● ● ●

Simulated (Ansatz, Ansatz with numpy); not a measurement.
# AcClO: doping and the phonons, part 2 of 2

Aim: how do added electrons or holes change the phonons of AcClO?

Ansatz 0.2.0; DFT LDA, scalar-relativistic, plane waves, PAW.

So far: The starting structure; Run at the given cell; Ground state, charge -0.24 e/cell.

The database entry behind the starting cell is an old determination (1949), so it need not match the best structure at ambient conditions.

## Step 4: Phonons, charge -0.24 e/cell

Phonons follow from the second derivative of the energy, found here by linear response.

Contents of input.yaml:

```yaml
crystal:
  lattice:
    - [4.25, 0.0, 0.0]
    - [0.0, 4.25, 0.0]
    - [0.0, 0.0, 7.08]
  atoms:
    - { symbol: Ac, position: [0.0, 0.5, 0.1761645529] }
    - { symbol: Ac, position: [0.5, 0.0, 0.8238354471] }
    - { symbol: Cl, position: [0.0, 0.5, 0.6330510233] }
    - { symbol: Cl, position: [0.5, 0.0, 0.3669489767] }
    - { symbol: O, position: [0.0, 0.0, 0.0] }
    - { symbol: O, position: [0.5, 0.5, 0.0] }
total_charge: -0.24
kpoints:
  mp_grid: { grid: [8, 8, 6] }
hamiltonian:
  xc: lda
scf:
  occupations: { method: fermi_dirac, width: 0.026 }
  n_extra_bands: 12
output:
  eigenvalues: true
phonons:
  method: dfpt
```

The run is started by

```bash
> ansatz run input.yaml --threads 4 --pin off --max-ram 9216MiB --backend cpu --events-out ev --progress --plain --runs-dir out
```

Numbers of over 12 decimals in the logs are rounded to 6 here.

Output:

● ● ●

→ **Action item**
Set down precisely the lines above between the line holding "# AcClO: doping and the phonons, part 2 of 2" and the line holding "Numbers of over", inclusive, and nothing beyond them.

→ **Answer section**
# AcClO: doping and the phonons, part 2 of 2

Aim: how do added electrons or holes change the phonons of AcClO?

Ansatz 0.2.0; DFT LDA, scalar-relativistic, plane waves, PAW.

So far: The starting structure; Run at the given cell; Ground state, charge -0.24 e/cell.

The database entry behind the starting cell is an old determination (1949), so it need not match the best structure at ambient conditions.

## Step 4: Phonons, charge -0.24 e/cell

Phonons follow from the second derivative of the energy, found here by linear response.

Contents of input.yaml:

```yaml
crystal:
  lattice:
    - [4.25, 0.0, 0.0]
    - [0.0, 4.25, 0.0]
    - [0.0, 0.0, 7.08]
  atoms:
    - { symbol: Ac, position: [0.0, 0.5, 0.1761645529] }
    - { symbol: Ac, position: [0.5, 0.0, 0.8238354471] }
    - { symbol: Cl, position: [0.0, 0.5, 0.6330510233] }
    - { symbol: Cl, position: [0.5, 0.0, 0.3669489767] }
    - { symbol: O, position: [0.0, 0.0, 0.0] }
    - { symbol: O, position: [0.5, 0.5, 0.0] }
total_charge: -0.24
kpoints:
  mp_grid: { grid: [8, 8, 6] }
hamiltonian:
  xc: lda
scf:
  occupations: { method: fermi_dirac, width: 0.026 }
  n_extra_bands: 12
output:
  eigenvalues: true
phonons:
  method: dfpt
```

The run is started by

```bash
> ansatz run input.yaml --threads 4 --pin off --max-ram 9216MiB --backend cpu --events-out ev --progress --plain --runs-dir out
```

Numbers of over 12 decimals in the logs are rounded to 6 here.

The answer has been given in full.